Brief:
Return only the lines of the listing below that run from the line with "CH6NSn, multiplicity 2, computed" through the line with "Figures and captions", both ends included, exactly as written.

Record excerpts:
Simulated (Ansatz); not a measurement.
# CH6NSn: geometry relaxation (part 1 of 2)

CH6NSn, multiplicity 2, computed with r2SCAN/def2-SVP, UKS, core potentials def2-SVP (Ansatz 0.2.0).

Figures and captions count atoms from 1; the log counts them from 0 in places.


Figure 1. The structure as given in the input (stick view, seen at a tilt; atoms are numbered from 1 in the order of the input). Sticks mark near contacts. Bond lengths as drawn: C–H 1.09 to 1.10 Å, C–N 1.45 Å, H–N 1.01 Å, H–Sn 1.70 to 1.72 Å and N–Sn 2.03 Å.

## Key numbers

Problem solution:
CH6NSn, multiplicity 2, computed with r2SCAN/def2-SVP, UKS, core potentials def2-SVP (Ansatz 0.2.0).

Figures and captions count atoms from 1; the log counts them from 0 in places.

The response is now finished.